★ ★ ★ ★ ★

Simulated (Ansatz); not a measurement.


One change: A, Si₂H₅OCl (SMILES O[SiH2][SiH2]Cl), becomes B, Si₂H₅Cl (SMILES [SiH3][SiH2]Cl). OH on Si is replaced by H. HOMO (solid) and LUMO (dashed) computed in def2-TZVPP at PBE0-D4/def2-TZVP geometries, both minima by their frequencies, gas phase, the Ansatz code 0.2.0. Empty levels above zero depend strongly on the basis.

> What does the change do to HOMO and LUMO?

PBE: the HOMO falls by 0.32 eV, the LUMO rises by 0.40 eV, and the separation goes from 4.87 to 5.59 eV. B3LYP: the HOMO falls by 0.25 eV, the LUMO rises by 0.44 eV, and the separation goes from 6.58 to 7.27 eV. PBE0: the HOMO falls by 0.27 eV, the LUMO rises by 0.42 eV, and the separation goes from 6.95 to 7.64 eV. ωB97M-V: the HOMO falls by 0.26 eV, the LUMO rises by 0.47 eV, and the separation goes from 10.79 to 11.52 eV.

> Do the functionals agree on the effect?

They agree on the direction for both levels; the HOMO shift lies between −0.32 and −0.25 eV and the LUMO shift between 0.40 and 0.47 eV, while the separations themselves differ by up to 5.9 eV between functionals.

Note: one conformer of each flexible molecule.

★ ★ ★ ★ ★

The lines above from the one containing "HOMO and LUMO?" through the one containing "on the effect?" are to be set down exactly, and no others.

EXERCISE ANSWER:
> What does the change do to HOMO and LUMO?

PBE: the HOMO falls by 0.32 eV, the LUMO rises by 0.40 eV, and the separation goes from 4.87 to 5.59 eV. B3LYP: the HOMO falls by 0.25 eV, the LUMO rises by 0.44 eV, and the separation goes from 6.58 to 7.27 eV. PBE0: the HOMO falls by 0.27 eV, the LUMO rises by 0.42 eV, and the separation goes from 6.95 to 7.64 eV. ωB97M-V: the HOMO falls by 0.26 eV, the LUMO rises by 0.47 eV, and the separation goes from 10.79 to 11.52 eV.

> Do the functionals agree on the effect?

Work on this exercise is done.